> **Data listing**

-*-

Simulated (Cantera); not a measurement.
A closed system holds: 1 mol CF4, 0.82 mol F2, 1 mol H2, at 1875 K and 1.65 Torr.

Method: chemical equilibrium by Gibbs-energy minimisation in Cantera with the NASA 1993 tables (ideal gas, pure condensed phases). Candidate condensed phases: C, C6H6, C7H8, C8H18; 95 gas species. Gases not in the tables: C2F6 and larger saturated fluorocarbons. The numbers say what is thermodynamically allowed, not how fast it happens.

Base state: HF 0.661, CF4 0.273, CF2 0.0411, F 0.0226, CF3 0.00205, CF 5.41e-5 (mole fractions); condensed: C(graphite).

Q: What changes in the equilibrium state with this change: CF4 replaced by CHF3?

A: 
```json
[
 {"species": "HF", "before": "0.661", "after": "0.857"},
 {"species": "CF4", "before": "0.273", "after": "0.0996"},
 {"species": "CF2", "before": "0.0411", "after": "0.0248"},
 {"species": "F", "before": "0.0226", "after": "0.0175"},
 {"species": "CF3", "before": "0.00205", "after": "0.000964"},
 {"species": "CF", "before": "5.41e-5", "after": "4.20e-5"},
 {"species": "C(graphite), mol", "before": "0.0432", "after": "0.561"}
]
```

-*-

Word for word, restate every record in the listing.

> **Your solution**
Simulated (Cantera); not a measurement.
A closed system holds: 1 mol CF4, 0.82 mol F2, 1 mol H2, at 1875 K and 1.65 Torr.

Method: chemical equilibrium by Gibbs-energy minimisation in Cantera with the NASA 1993 tables (ideal gas, pure condensed phases). Candidate condensed phases: C, C6H6, C7H8, C8H18; 95 gas species. Gases not in the tables: C2F6 and larger saturated fluorocarbons. The numbers say what is thermodynamically allowed, not how fast it happens.

Base state: HF 0.661, CF4 0.273, CF2 0.0411, F 0.0226, CF3 0.00205, CF 5.41e-5 (mole fractions); condensed: C(graphite).

Q: What changes in the equilibrium state with this change: CF4 replaced by CHF3?

A: 
```json
[
 {"species": "HF", "before": "0.661", "after": "0.857"},
 {"species": "CF4", "before": "0.273", "after": "0.0996"},
 {"species": "CF2", "before": "0.0411", "after": "0.0248"},
 {"species": "F", "before": "0.0226", "after": "0.0175"},
 {"species": "CF3", "before": "0.00205", "after": "0.000964"},
 {"species": "CF", "before": "5.41e-5", "after": "4.20e-5"},
 {"species": "C(graphite), mol", "before": "0.0432", "after": "0.561"}
]
```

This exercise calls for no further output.